* Action item
Copy each of the following entries back without change.

================

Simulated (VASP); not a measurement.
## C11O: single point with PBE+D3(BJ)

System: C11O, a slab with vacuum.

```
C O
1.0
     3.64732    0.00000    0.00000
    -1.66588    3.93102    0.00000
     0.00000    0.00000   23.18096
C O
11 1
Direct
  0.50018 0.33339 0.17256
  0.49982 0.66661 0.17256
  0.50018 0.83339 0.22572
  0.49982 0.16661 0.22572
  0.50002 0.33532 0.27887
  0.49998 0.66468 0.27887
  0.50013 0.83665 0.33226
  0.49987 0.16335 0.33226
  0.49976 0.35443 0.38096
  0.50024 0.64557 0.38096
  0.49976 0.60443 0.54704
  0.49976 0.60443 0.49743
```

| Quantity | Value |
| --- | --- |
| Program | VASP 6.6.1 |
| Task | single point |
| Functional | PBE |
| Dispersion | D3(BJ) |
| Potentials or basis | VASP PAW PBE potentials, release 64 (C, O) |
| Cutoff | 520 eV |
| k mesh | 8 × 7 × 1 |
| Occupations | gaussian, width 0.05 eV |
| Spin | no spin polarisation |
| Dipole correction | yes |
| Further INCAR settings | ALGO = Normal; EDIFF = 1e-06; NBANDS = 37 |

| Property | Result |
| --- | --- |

================

* Task response
Simulated (VASP); not a measurement.
## C11O: single point with PBE+D3(BJ)

System: C11O, a slab with vacuum.

```
C O
1.0
     3.64732    0.00000    0.00000
    -1.66588    3.93102    0.00000
     0.00000    0.00000   23.18096
C O
11 1
Direct
  0.50018 0.33339 0.17256
  0.49982 0.66661 0.17256
  0.50018 0.83339 0.22572
  0.49982 0.16661 0.22572
  0.50002 0.33532 0.27887
  0.49998 0.66468 0.27887
  0.50013 0.83665 0.33226
  0.49987 0.16335 0.33226
  0.49976 0.35443 0.38096
  0.50024 0.64557 0.38096
  0.49976 0.60443 0.54704
  0.49976 0.60443 0.49743
```

| Quantity | Value |
| --- | --- |
| Program | VASP 6.6.1 |
| Task | single point |
| Functional | PBE |
| Dispersion | D3(BJ) |
| Potentials or basis | VASP PAW PBE potentials, release 64 (C, O) |
| Cutoff | 520 eV |
| k mesh | 8 × 7 × 1 |
| Occupations | gaussian, width 0.05 eV |
| Spin | no spin polarisation |
| Dipole correction | yes |
| Further INCAR settings | ALGO = Normal; EDIFF = 1e-06; NBANDS = 37 |

| Property | Result |
| --- | --- |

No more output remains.